ASSIGNMENT >>
Output all records below verbatim.

DATASET RECORDS >>
=====
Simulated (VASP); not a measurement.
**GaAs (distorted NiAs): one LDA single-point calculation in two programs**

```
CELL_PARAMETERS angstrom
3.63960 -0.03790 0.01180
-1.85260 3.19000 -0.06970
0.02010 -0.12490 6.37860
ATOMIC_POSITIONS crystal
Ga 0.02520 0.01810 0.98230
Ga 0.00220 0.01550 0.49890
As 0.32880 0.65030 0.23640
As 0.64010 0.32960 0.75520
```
=====

EXERCISE RESULT >>
Simulated (VASP); not a measurement.
**GaAs (distorted NiAs): one LDA single-point calculation in two programs**

```
CELL_PARAMETERS angstrom
3.63960 -0.03790 0.01180
-1.85260 3.19000 -0.06970
0.02010 -0.12490 6.37860
ATOMIC_POSITIONS crystal
Ga 0.02520 0.01810 0.98230
Ga 0.00220 0.01550 0.49890
As 0.32880 0.65030 0.23640
As 0.64010 0.32960 0.75520
```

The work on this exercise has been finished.